» **Exercise data**:
*****

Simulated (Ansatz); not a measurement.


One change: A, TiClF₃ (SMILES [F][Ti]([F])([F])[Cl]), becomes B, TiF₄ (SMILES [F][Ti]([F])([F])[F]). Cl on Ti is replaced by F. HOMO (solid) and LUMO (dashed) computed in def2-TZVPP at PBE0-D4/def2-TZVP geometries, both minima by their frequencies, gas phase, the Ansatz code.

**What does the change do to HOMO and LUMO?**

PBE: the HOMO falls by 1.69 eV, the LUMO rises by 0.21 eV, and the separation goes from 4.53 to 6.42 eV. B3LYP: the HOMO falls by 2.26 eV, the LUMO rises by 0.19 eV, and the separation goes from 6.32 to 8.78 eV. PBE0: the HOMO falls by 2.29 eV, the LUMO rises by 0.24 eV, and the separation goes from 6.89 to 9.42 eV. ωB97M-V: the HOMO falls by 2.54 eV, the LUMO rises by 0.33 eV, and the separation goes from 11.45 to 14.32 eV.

*****

» **Work task**: From the records above, extract every entry exactly as given.

» **Written solution**:
Simulated (Ansatz); not a measurement.


One change: A, TiClF₃ (SMILES [F][Ti]([F])([F])[Cl]), becomes B, TiF₄ (SMILES [F][Ti]([F])([F])[F]). Cl on Ti is replaced by F. HOMO (solid) and LUMO (dashed) computed in def2-TZVPP at PBE0-D4/def2-TZVP geometries, both minima by their frequencies, gas phase, the Ansatz code.

**What does the change do to HOMO and LUMO?**

PBE: the HOMO falls by 1.69 eV, the LUMO rises by 0.21 eV, and the separation goes from 4.53 to 6.42 eV. B3LYP: the HOMO falls by 2.26 eV, the LUMO rises by 0.19 eV, and the separation goes from 6.32 to 8.78 eV. PBE0: the HOMO falls by 2.29 eV, the LUMO rises by 0.24 eV, and the separation goes from 6.89 to 9.42 eV. ωB97M-V: the HOMO falls by 2.54 eV, the LUMO rises by 0.33 eV, and the separation goes from 11.45 to 14.32 eV.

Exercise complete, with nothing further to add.